■ Work order ■
Please give the data again in full, exactly as it reads.

┌──

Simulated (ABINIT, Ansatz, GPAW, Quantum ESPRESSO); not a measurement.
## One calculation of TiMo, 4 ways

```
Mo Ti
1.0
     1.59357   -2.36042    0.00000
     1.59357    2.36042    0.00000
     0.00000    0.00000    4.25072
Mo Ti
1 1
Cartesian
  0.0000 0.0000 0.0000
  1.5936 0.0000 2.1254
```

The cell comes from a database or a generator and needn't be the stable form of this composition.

└──

■ Worked solution ■
Simulated (ABINIT, Ansatz, GPAW, Quantum ESPRESSO); not a measurement.
## One calculation of TiMo, 4 ways

```
Mo Ti
1.0
     1.59357   -2.36042    0.00000
     1.59357    2.36042    0.00000
     0.00000    0.00000    4.25072
Mo Ti
1 1
Cartesian
  0.0000 0.0000 0.0000
  1.5936 0.0000 2.1254
```

The cell comes from a database or a generator and needn't be the stable form of this composition.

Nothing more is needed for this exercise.